==== Source material ====
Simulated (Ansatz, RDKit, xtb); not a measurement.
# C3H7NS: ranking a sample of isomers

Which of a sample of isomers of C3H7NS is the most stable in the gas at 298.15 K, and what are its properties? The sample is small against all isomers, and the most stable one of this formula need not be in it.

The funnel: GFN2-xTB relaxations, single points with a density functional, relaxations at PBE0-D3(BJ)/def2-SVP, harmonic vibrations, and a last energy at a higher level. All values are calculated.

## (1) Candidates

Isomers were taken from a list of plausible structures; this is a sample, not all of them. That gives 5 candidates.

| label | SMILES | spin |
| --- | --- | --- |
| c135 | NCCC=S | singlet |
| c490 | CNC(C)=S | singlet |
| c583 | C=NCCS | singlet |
====

Produce an exact copy of every entry above.

- _Result_:
Simulated (Ansatz, RDKit, xtb); not a measurement.
# C3H7NS: ranking a sample of isomers

Which of a sample of isomers of C3H7NS is the most stable in the gas at 298.15 K, and what are its properties? The sample is small against all isomers, and the most stable one of this formula need not be in it.

The funnel: GFN2-xTB relaxations, single points with a density functional, relaxations at PBE0-D3(BJ)/def2-SVP, harmonic vibrations, and a last energy at a higher level. All values are calculated.

## (1) Candidates

Isomers were taken from a list of plausible structures; this is a sample, not all of them. That gives 5 candidates.

| label | SMILES | spin |
| --- | --- | --- |
| c135 | NCCC=S | singlet |
| c490 | CNC(C)=S | singlet |
| c583 | C=NCCS | singlet |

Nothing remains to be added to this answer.